* * * *

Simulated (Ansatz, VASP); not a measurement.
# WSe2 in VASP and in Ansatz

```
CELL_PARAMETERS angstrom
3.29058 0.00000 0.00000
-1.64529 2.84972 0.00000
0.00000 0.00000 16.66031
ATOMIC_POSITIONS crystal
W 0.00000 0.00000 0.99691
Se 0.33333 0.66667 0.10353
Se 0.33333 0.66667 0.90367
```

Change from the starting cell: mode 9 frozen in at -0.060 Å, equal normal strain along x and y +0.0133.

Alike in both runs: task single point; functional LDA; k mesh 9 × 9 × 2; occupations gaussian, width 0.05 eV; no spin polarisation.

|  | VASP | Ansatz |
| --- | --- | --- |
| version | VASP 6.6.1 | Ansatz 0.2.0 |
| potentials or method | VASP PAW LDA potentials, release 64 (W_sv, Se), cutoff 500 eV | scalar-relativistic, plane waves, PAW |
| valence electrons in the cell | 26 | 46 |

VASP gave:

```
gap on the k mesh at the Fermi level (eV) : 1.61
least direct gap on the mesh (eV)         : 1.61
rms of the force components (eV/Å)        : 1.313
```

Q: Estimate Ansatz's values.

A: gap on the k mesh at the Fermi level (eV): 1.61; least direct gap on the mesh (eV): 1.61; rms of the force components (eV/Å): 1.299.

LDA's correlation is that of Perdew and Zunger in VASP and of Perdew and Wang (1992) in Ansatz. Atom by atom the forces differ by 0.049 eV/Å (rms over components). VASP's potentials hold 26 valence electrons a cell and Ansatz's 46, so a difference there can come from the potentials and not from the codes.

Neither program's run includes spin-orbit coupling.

* * * *

# Action item:
In the data above, find the line with "VASP | Ansatz |" and the line with "LDA's correlation is". Retype both, plus every line between them, exactly.

# Worked solution:
|  | VASP | Ansatz |
| --- | --- | --- |
| version | VASP 6.6.1 | Ansatz 0.2.0 |
| potentials or method | VASP PAW LDA potentials, release 64 (W_sv, Se), cutoff 500 eV | scalar-relativistic, plane waves, PAW |
| valence electrons in the cell | 26 | 46 |

VASP gave:

```
gap on the k mesh at the Fermi level (eV) : 1.61
least direct gap on the mesh (eV)         : 1.61
rms of the force components (eV/Å)        : 1.313
```

Q: Estimate Ansatz's values.

A: gap on the k mesh at the Fermi level (eV): 1.61; least direct gap on the mesh (eV): 1.61; rms of the force components (eV/Å): 1.299.

LDA's correlation is that of Perdew and Zunger in VASP and of Perdew and Wang (1992) in Ansatz. Atom by atom the forces differ by 0.049 eV/Å (rms over components). VASP's potentials hold 26 valence electrons a cell and Ansatz's 46, so a difference there can come from the potentials and not from the codes.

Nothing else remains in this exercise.